** EXTRACTED MATERIAL follows **

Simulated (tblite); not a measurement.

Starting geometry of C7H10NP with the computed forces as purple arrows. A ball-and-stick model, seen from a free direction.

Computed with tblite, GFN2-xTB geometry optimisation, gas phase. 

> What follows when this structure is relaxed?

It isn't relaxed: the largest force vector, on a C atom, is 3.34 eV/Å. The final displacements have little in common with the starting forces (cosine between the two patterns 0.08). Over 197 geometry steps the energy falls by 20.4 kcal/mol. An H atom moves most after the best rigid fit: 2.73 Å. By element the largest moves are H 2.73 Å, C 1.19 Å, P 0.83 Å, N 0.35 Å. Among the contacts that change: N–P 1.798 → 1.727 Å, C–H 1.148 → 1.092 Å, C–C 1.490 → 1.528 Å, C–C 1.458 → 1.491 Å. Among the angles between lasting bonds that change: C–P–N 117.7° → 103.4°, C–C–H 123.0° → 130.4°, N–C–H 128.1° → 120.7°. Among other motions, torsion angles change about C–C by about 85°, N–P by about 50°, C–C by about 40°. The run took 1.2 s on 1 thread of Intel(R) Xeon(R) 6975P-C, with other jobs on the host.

** End of EXTRACTED MATERIAL **

Repeat, character for character, the lines of the material above from the line with "Starting geometry of" through the line with "structure is relaxed?".

→ **TASK OUTPUT**:
Starting geometry of C7H10NP with the computed forces as purple arrows. A ball-and-stick model, seen from a free direction.

Computed with tblite, GFN2-xTB geometry optimisation, gas phase. 

> What follows when this structure is relaxed?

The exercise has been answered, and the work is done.